Work instruction:
The required output consists solely of the lines from the top of the listing through the line containing "allowed: 0.002 eV/atom", transcribed exactly.

===
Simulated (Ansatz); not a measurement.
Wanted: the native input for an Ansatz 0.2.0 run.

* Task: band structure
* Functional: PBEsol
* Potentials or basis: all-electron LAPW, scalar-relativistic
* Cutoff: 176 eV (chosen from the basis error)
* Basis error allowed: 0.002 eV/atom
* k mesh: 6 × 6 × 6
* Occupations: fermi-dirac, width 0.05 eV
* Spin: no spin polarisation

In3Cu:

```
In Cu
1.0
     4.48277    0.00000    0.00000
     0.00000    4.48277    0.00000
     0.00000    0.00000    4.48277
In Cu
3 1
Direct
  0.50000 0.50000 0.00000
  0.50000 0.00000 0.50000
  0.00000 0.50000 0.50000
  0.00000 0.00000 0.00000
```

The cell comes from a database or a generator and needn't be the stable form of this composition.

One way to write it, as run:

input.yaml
===

Answer box:
Simulated (Ansatz); not a measurement.
Wanted: the native input for an Ansatz 0.2.0 run.

* Task: band structure
* Functional: PBEsol
* Potentials or basis: all-electron LAPW, scalar-relativistic
* Cutoff: 176 eV (chosen from the basis error)
* Basis error allowed: 0.002 eV/atom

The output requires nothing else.